DATASET ENTRIES:
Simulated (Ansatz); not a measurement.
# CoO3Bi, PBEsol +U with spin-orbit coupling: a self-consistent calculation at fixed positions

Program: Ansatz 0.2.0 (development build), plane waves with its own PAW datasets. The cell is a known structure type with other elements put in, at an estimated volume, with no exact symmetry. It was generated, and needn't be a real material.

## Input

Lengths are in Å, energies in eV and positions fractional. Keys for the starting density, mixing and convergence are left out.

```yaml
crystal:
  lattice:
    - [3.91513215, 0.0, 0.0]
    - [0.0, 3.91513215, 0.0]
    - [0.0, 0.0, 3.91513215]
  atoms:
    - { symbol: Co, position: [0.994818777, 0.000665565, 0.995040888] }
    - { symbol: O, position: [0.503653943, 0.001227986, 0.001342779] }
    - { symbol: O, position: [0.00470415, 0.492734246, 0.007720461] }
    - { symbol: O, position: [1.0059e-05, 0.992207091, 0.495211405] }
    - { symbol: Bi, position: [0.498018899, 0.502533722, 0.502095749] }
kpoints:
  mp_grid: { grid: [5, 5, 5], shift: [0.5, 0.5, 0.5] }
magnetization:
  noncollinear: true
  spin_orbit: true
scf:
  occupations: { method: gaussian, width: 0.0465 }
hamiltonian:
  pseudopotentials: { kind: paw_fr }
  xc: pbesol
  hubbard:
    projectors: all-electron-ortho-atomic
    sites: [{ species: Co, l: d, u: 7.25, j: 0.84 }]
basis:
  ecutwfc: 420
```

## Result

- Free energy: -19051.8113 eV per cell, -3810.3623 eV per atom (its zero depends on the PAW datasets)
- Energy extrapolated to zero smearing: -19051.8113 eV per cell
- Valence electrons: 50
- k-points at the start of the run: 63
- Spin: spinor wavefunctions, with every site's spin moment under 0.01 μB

REQUIRED ACTION: From the first line of the listing above through the line that contains "# CoO3Bi, PBEsol", set down each line without alteration, and nothing else.

ANSWER SECTION:
Simulated (Ansatz); not a measurement.
# CoO3Bi, PBEsol +U with spin-orbit coupling: a self-consistent calculation at fixed positions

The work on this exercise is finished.